## Requirement
Copy the lines exactly as they appear, starting with the first line of the records and ending with the line that contains "A: Forward 1.33".

## Information provided
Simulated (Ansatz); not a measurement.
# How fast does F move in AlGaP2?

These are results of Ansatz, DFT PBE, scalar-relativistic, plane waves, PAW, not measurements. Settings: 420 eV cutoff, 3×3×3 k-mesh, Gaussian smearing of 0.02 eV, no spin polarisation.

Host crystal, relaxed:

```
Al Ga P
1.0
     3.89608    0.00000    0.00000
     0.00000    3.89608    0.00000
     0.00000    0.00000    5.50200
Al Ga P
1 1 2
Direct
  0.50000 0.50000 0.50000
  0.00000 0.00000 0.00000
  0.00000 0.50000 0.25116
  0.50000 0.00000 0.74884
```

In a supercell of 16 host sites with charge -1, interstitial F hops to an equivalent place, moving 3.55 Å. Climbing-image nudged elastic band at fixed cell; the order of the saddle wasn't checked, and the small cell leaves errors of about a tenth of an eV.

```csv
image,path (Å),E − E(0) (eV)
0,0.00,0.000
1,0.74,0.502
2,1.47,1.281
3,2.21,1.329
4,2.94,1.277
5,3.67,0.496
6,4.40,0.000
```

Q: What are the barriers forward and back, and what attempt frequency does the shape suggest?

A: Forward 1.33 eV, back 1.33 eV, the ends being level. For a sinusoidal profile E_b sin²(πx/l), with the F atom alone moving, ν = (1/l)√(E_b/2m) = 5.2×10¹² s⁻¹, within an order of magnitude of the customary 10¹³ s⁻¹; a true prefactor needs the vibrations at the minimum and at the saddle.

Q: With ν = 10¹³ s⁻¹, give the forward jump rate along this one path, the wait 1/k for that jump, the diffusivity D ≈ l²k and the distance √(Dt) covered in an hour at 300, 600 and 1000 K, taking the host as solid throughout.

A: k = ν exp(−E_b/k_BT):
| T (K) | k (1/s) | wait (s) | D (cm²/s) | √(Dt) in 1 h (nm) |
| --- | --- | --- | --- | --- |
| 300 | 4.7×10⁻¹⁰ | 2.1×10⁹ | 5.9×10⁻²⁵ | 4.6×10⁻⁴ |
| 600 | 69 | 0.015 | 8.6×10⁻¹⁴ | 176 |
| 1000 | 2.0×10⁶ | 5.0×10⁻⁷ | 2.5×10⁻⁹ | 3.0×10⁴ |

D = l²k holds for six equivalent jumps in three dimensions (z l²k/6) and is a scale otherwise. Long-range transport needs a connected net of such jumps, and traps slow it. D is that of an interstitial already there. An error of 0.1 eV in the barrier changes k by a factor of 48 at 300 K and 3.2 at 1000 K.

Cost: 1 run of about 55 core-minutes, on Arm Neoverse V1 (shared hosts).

## Written reply
Simulated (Ansatz); not a measurement.
# How fast does F move in AlGaP2?

These are results of Ansatz, DFT PBE, scalar-relativistic, plane waves, PAW, not measurements. Settings: 420 eV cutoff, 3×3×3 k-mesh, Gaussian smearing of 0.02 eV, no spin polarisation.

Host crystal, relaxed:

```
Al Ga P
1.0
     3.89608    0.00000    0.00000
     0.00000    3.89608    0.00000
     0.00000    0.00000    5.50200
Al Ga P
1 1 2
Direct
  0.50000 0.50000 0.50000
  0.00000 0.00000 0.00000
  0.00000 0.50000 0.25116
  0.50000 0.00000 0.74884
```

In a supercell of 16 host sites with charge -1, interstitial F hops to an equivalent place, moving 3.55 Å. Climbing-image nudged elastic band at fixed cell; the order of the saddle wasn't checked, and the small cell leaves errors of about a tenth of an eV.

```csv
image,path (Å),E − E(0) (eV)
0,0.00,0.000
1,0.74,0.502
2,1.47,1.281
3,2.21,1.329
4,2.94,1.277
5,3.67,0.496
6,4.40,0.000
```

Q: What are the barriers forward and back, and what attempt frequency does the shape suggest?

A: Forward 1.33 eV, back 1.33 eV, the ends being level. For a sinusoidal profile E_b sin²(πx/l), with the F atom alone moving, ν = (1/l)√(E_b/2m) = 5.2×10¹² s⁻¹, within an order of magnitude of the customary 10¹³ s⁻¹; a true prefactor needs the vibrations at the minimum and at the saddle.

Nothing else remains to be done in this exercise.